====== Dataset ======

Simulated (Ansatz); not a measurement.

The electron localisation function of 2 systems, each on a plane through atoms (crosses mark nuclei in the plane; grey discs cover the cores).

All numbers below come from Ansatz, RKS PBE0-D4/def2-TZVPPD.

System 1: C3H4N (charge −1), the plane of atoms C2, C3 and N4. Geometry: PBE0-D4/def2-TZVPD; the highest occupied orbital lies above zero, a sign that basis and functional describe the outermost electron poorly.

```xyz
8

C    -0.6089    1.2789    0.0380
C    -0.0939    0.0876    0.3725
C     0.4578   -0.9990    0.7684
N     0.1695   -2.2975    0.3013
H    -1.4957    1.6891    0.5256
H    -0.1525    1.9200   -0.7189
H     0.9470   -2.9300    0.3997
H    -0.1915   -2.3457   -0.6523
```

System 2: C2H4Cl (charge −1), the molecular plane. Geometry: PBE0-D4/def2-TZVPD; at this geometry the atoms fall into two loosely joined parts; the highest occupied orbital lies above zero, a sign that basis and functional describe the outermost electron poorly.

======

Work request – Exact output of every entry is required.

Written reply –
Simulated (Ansatz); not a measurement.

The electron localisation function of 2 systems, each on a plane through atoms (crosses mark nuclei in the plane; grey discs cover the cores).

All numbers below come from Ansatz, RKS PBE0-D4/def2-TZVPPD.

System 1: C3H4N (charge −1), the plane of atoms C2, C3 and N4. Geometry: PBE0-D4/def2-TZVPD; the highest occupied orbital lies above zero, a sign that basis and functional describe the outermost electron poorly.

```xyz
8

C    -0.6089    1.2789    0.0380
C    -0.0939    0.0876    0.3725
C     0.4578   -0.9990    0.7684
N     0.1695   -2.2975    0.3013
H    -1.4957    1.6891    0.5256
H    -0.1525    1.9200   -0.7189
H     0.9470   -2.9300    0.3997
H    -0.1915   -2.3457   -0.6523
```

System 2: C2H4Cl (charge −1), the molecular plane. Geometry: PBE0-D4/def2-TZVPD; at this geometry the atoms fall into two loosely joined parts; the highest occupied orbital lies above zero, a sign that basis and functional describe the outermost electron poorly.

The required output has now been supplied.